EXTRACTED INFORMATION ::
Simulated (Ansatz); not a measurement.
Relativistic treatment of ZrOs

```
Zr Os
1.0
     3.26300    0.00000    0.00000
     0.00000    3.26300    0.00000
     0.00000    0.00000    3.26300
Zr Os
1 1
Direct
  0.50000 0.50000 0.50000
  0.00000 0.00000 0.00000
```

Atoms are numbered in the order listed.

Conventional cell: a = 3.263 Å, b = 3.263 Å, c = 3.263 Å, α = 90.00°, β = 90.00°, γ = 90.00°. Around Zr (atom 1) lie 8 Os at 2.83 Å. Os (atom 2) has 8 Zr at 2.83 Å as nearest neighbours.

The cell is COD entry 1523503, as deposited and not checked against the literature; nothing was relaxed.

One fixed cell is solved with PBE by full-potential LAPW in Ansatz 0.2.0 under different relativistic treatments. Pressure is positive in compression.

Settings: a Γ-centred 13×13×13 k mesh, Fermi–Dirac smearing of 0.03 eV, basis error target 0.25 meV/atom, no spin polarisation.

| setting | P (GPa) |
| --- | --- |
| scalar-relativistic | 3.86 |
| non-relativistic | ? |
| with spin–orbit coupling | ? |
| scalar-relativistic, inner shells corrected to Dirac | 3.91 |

ASSIGNMENT ::
Reproduce the records word for word.

WRITTEN ANSWER ::
Simulated (Ansatz); not a measurement.
Relativistic treatment of ZrOs

```
Zr Os
1.0
     3.26300    0.00000    0.00000
     0.00000    3.26300    0.00000
     0.00000    0.00000    3.26300
Zr Os
1 1
Direct
  0.50000 0.50000 0.50000
  0.00000 0.00000 0.00000
```

Atoms are numbered in the order listed.

Conventional cell: a = 3.263 Å, b = 3.263 Å, c = 3.263 Å, α = 90.00°, β = 90.00°, γ = 90.00°. Around Zr (atom 1) lie 8 Os at 2.83 Å. Os (atom 2) has 8 Zr at 2.83 Å as nearest neighbours.

The cell is COD entry 1523503, as deposited and not checked against the literature; nothing was relaxed.

One fixed cell is solved with PBE by full-potential LAPW in Ansatz 0.2.0 under different relativistic treatments. Pressure is positive in compression.

Settings: a Γ-centred 13×13×13 k mesh, Fermi–Dirac smearing of 0.03 eV, basis error target 0.25 meV/atom, no spin polarisation.

| setting | P (GPa) |
| --- | --- |
| scalar-relativistic | 3.86 |
| non-relativistic | ? |
| with spin–orbit coupling | ? |
| scalar-relativistic, inner shells corrected to Dirac | 3.91 |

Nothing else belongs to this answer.